◇ ◇ ◇
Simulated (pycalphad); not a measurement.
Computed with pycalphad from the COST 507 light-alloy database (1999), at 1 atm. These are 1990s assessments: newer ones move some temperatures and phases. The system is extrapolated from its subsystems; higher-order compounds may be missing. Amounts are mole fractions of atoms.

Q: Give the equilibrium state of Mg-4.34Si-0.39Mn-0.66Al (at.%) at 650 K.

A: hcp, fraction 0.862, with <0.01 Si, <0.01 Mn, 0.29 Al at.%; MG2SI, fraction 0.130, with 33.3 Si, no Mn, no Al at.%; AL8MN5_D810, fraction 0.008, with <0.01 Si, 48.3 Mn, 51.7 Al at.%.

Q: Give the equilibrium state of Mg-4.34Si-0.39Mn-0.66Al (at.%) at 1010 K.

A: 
◇ ◇ ◇

*TASK ITEM:*
Starting with the first line of the records, repeat every line up to and including the one containing "(at.%) at 1010 K.", and nothing else.

*EXPECTED ANSWER:*
Simulated (pycalphad); not a measurement.
Computed with pycalphad from the COST 507 light-alloy database (1999), at 1 atm. These are 1990s assessments: newer ones move some temperatures and phases. The system is extrapolated from its subsystems; higher-order compounds may be missing. Amounts are mole fractions of atoms.

Q: Give the equilibrium state of Mg-4.34Si-0.39Mn-0.66Al (at.%) at 650 K.

A: hcp, fraction 0.862, with <0.01 Si, <0.01 Mn, 0.29 Al at.%; MG2SI, fraction 0.130, with 33.3 Si, no Mn, no Al at.%; AL8MN5_D810, fraction 0.008, with <0.01 Si, 48.3 Mn, 51.7 Al at.%.

Q: Give the equilibrium state of Mg-4.34Si-0.39Mn-0.66Al (at.%) at 1010 K.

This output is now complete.